Assignment: Give back the entire listing verbatim.

Source material:
[Start of Attachment]
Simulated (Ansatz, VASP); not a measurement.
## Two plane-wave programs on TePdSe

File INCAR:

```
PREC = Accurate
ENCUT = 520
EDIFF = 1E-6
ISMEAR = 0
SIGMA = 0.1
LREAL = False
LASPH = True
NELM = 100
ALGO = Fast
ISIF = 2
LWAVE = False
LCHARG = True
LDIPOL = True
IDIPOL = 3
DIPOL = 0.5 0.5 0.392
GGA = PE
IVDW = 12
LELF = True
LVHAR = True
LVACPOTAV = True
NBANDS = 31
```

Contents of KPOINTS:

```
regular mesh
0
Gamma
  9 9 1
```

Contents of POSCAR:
[End of Attachment]

Exercise result:
Simulated (Ansatz, VASP); not a measurement.
## Two plane-wave programs on TePdSe

File INCAR:

```
PREC = Accurate
ENCUT = 520
EDIFF = 1E-6
ISMEAR = 0
SIGMA = 0.1
LREAL = False
LASPH = True
NELM = 100
ALGO = Fast
ISIF = 2
LWAVE = False
LCHARG = True
LDIPOL = True
IDIPOL = 3
DIPOL = 0.5 0.5 0.392
GGA = PE
IVDW = 12
LELF = True
LVHAR = True
LVACPOTAV = True
NBANDS = 31
```

Contents of KPOINTS:

```
regular mesh
0
Gamma
  9 9 1
```

Contents of POSCAR:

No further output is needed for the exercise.